§ **Task item**
Every line from the start of the records below to the line containing "## (1) The structure" should be retyped exactly, that line included, and no others.

§ **Source information**
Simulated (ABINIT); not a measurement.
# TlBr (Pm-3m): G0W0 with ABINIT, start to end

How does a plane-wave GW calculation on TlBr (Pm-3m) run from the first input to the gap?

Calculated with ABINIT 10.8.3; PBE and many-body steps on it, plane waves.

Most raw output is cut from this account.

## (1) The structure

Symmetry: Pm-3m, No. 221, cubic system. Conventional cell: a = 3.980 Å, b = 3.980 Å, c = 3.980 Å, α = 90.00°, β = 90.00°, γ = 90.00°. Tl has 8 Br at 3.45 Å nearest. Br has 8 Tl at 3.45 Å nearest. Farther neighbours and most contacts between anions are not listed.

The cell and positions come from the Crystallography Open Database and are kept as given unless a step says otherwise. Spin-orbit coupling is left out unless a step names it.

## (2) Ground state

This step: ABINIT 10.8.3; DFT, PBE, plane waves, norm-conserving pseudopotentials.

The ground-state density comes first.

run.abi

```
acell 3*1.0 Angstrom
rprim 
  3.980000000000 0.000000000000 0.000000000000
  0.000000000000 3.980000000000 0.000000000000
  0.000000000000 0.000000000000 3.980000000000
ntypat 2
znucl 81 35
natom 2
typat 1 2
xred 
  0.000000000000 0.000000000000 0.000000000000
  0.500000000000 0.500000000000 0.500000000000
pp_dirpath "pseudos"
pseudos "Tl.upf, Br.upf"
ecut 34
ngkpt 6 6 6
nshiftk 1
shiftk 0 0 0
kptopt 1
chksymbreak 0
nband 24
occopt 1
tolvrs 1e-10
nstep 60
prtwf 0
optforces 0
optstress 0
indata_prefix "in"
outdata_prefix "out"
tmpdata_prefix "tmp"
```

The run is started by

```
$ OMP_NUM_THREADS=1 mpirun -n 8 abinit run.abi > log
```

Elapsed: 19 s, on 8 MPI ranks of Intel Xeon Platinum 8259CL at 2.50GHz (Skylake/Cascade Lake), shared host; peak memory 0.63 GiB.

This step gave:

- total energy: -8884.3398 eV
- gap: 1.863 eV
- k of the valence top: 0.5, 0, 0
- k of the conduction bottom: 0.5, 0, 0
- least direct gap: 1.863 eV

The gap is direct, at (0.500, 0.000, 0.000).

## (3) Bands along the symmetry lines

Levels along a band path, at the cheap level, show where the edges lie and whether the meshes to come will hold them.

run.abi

§ **Problem solution**
Simulated (ABINIT); not a measurement.
# TlBr (Pm-3m): G0W0 with ABINIT, start to end

How does a plane-wave GW calculation on TlBr (Pm-3m) run from the first input to the gap?

Calculated with ABINIT 10.8.3; PBE and many-body steps on it, plane waves.

Most raw output is cut from this account.

## (1) The structure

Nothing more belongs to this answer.